LISTED RECORDS
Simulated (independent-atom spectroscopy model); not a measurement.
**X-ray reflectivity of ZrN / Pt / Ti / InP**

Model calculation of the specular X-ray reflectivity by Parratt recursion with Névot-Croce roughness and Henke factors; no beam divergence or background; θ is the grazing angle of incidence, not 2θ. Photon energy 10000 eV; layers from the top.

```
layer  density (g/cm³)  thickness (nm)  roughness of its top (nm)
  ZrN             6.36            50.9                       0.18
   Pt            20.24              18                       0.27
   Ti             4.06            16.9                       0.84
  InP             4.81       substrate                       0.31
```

WORK ITEM
Type the records out again. Match them exactly.

RESULT
Simulated (independent-atom spectroscopy model); not a measurement.
**X-ray reflectivity of ZrN / Pt / Ti / InP**

Model calculation of the specular X-ray reflectivity by Parratt recursion with Névot-Croce roughness and Henke factors; no beam divergence or background; θ is the grazing angle of incidence, not 2θ. Photon energy 10000 eV; layers from the top.

```
layer  density (g/cm³)  thickness (nm)  roughness of its top (nm)
  ZrN             6.36            50.9                       0.18
   Pt            20.24              18                       0.27
   Ti             4.06            16.9                       0.84
  InP             4.81       substrate                       0.31
```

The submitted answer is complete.